━━━━━━━━━━━━━━━━━━━━

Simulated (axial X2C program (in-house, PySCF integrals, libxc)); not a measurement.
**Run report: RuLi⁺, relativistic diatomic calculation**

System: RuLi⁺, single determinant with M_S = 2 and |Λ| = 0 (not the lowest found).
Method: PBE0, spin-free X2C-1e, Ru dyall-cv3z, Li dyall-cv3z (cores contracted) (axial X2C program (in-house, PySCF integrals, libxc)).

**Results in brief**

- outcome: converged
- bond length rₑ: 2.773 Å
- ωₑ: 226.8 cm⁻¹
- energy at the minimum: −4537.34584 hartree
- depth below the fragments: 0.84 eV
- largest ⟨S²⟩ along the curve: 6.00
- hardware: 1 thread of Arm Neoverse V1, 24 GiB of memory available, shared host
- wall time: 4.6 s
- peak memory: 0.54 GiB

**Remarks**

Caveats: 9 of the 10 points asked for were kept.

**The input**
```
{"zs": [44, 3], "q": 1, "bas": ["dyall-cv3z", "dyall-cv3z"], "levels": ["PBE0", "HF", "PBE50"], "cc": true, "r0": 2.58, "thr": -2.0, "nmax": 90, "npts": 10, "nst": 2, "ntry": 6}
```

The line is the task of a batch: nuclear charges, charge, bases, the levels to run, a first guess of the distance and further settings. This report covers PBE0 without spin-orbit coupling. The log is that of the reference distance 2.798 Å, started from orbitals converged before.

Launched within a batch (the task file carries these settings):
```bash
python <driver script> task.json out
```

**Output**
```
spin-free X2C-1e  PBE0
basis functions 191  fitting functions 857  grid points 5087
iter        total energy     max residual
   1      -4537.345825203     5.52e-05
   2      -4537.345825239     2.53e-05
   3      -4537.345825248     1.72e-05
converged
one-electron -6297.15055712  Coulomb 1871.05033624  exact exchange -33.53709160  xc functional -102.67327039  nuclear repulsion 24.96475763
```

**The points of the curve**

━━━━━━━━━━━━━━━━━━━━

- **Activity**
Reproduce word for word the material above, beginning with the line that contains "- outcome: converged" and ending with the line that contains "The line is".

- **Task result**
- outcome: converged
- bond length rₑ: 2.773 Å
- ωₑ: 226.8 cm⁻¹
- energy at the minimum: −4537.34584 hartree
- depth below the fragments: 0.84 eV
- largest ⟨S²⟩ along the curve: 6.00
- hardware: 1 thread of Arm Neoverse V1, 24 GiB of memory available, shared host
- wall time: 4.6 s
- peak memory: 0.54 GiB

**Remarks**

Caveats: 9 of the 10 points asked for were kept.

**The input**
```
{"zs": [44, 3], "q": 1, "bas": ["dyall-cv3z", "dyall-cv3z"], "levels": ["PBE0", "HF", "PBE50"], "cc": true, "r0": 2.58, "thr": -2.0, "nmax": 90, "npts": 10, "nst": 2, "ntry": 6}
```

The line is the task of a batch: nuclear charges, charge, bases, the levels to run, a first guess of the distance and further settings. This report covers PBE0 without spin-orbit coupling. The log is that of the reference distance 2.798 Å, started from orbitals converged before.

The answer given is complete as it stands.